☆ ☆ ☆
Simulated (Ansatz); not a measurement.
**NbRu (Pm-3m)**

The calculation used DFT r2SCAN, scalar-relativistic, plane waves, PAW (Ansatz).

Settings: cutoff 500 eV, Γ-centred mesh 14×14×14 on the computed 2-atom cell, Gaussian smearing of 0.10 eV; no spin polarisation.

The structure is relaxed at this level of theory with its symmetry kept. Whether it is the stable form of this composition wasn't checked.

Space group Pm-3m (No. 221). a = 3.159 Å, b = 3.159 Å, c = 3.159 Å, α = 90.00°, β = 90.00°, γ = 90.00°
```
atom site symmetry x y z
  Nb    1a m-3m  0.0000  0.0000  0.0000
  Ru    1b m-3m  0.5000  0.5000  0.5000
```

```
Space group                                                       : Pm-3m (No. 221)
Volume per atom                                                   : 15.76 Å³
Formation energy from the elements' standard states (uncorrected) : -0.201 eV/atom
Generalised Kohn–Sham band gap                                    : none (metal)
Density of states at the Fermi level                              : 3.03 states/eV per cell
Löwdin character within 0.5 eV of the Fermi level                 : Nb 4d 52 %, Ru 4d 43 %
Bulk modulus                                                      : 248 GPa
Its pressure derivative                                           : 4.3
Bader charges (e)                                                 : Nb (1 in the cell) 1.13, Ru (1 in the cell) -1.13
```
☆ ☆ ☆

*ACTIVITY*
The response must repeat exactly the lines from the top of the material through the line containing "Settings: cutoff 500", both included, with no other output.

*EXPECTED ANSWER*
Simulated (Ansatz); not a measurement.
**NbRu (Pm-3m)**

The calculation used DFT r2SCAN, scalar-relativistic, plane waves, PAW (Ansatz).

Settings: cutoff 500 eV, Γ-centred mesh 14×14×14 on the computed 2-atom cell, Gaussian smearing of 0.10 eV; no spin polarisation.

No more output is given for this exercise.